── Data under study
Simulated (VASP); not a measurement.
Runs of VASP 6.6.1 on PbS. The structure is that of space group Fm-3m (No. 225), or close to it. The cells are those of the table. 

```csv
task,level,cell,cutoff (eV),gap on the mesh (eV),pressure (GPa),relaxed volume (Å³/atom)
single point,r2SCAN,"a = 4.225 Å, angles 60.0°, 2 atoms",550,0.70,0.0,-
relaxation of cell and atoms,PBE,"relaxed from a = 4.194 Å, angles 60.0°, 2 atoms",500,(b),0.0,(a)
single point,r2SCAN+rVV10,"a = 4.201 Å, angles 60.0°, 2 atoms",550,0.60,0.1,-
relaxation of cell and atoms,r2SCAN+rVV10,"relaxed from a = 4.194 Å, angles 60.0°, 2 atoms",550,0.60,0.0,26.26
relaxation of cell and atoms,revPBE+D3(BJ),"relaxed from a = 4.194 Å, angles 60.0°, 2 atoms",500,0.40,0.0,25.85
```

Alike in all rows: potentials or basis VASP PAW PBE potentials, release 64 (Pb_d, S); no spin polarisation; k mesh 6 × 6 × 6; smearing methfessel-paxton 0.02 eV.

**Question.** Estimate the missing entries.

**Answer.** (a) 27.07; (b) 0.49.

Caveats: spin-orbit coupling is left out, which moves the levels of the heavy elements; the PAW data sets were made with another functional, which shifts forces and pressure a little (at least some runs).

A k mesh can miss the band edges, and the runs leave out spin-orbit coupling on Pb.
────

§ **Requirement**:
Copy the material above word for word, taking the first line, the line containing "Caveats: spin-orbit coupling", and every line between them, and nothing else.

§ **Answer area**:
Simulated (VASP); not a measurement.
Runs of VASP 6.6.1 on PbS. The structure is that of space group Fm-3m (No. 225), or close to it. The cells are those of the table. 

```csv
task,level,cell,cutoff (eV),gap on the mesh (eV),pressure (GPa),relaxed volume (Å³/atom)
single point,r2SCAN,"a = 4.225 Å, angles 60.0°, 2 atoms",550,0.70,0.0,-
relaxation of cell and atoms,PBE,"relaxed from a = 4.194 Å, angles 60.0°, 2 atoms",500,(b),0.0,(a)
single point,r2SCAN+rVV10,"a = 4.201 Å, angles 60.0°, 2 atoms",550,0.60,0.1,-
relaxation of cell and atoms,r2SCAN+rVV10,"relaxed from a = 4.194 Å, angles 60.0°, 2 atoms",550,0.60,0.0,26.26
relaxation of cell and atoms,revPBE+D3(BJ),"relaxed from a = 4.194 Å, angles 60.0°, 2 atoms",500,0.40,0.0,25.85
```

Alike in all rows: potentials or basis VASP PAW PBE potentials, release 64 (Pb_d, S); no spin polarisation; k mesh 6 × 6 × 6; smearing methfessel-paxton 0.02 eV.

**Question.** Estimate the missing entries.

**Answer.** (a) 27.07; (b) 0.49.

Caveats: spin-orbit coupling is left out, which moves the levels of the heavy elements; the PAW data sets were made with another functional, which shifts forces and pressure a little (at least some runs).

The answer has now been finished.